[MATERIAL SUPPLIED Boundary: Start]

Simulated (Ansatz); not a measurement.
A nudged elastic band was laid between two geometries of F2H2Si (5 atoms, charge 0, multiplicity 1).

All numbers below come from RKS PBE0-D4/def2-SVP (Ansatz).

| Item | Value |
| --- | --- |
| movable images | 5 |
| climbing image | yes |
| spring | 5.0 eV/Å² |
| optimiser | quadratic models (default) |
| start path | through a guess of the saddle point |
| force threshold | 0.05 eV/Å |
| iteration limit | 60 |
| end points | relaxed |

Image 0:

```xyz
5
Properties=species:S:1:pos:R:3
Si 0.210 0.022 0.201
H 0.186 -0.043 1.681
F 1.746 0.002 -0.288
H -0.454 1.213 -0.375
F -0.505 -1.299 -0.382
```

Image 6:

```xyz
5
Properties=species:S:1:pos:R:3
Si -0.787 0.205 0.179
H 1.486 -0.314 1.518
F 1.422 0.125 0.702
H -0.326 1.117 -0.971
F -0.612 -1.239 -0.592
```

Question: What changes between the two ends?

[MATERIAL SUPPLIED Boundary: End]

ACTION ITEM: Copy every record above out again, word for word.

TASK SOLUTION:
Simulated (Ansatz); not a measurement.
A nudged elastic band was laid between two geometries of F2H2Si (5 atoms, charge 0, multiplicity 1).

All numbers below come from RKS PBE0-D4/def2-SVP (Ansatz).

| Item | Value |
| --- | --- |
| movable images | 5 |
| climbing image | yes |
| spring | 5.0 eV/Å² |
| optimiser | quadratic models (default) |
| start path | through a guess of the saddle point |
| force threshold | 0.05 eV/Å |
| iteration limit | 60 |
| end points | relaxed |

Image 0:

```xyz
5
Properties=species:S:1:pos:R:3
Si 0.210 0.022 0.201
H 0.186 -0.043 1.681
F 1.746 0.002 -0.288
H -0.454 1.213 -0.375
F -0.505 -1.299 -0.382
```

Image 6:

```xyz
5
Properties=species:S:1:pos:R:3
Si -0.787 0.205 0.179
H 1.486 -0.314 1.518
F 1.422 0.125 0.702
H -0.326 1.117 -0.971
F -0.612 -1.239 -0.592
```

Question: What changes between the two ends?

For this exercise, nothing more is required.